◆ **WORK INSTRUCTION**
Take the records below and retype them line by line, from the first line through the one containing "Computed values are for the static lattice."; stop there.

◆ **AVAILABLE DATA**
- - - - -
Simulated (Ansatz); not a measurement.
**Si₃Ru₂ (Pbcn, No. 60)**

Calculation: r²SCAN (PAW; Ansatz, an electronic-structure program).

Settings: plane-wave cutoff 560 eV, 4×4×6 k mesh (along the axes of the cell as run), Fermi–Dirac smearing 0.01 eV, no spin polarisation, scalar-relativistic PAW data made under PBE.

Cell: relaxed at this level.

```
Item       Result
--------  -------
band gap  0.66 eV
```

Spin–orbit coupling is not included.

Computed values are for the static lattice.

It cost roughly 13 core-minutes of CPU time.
- - - - -

◆ **RESPONSE**
Simulated (Ansatz); not a measurement.
**Si₃Ru₂ (Pbcn, No. 60)**

Calculation: r²SCAN (PAW; Ansatz, an electronic-structure program).

Settings: plane-wave cutoff 560 eV, 4×4×6 k mesh (along the axes of the cell as run), Fermi–Dirac smearing 0.01 eV, no spin polarisation, scalar-relativistic PAW data made under PBE.

Cell: relaxed at this level.

```
Item       Result
--------  -------
band gap  0.66 eV
```

Spin–orbit coupling is not included.

Computed values are for the static lattice.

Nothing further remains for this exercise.